-- Assignment --
Begin at the top of the listing below. Write each line out exactly, ending with the line that holds "The start comes".

___ Given information ___

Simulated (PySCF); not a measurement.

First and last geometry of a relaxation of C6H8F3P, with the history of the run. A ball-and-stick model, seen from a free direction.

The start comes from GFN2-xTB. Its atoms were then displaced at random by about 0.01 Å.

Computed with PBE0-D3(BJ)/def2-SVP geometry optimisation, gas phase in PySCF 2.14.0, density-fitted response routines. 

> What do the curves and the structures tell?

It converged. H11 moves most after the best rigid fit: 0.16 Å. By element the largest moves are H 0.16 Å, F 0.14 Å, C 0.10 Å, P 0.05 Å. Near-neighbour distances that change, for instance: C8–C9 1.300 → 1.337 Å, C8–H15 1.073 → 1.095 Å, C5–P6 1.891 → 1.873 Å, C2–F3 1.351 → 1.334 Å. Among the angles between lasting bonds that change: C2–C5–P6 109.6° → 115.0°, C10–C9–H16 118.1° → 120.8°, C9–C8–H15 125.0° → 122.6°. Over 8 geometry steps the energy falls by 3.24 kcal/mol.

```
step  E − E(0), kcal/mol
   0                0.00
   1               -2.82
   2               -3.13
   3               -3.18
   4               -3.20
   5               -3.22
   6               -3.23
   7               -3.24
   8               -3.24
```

___

-- Task response --
Simulated (PySCF); not a measurement.

First and last geometry of a relaxation of C6H8F3P, with the history of the run. A ball-and-stick model, seen from a free direction.

The start comes from GFN2-xTB. Its atoms were then displaced at random by about 0.01 Å.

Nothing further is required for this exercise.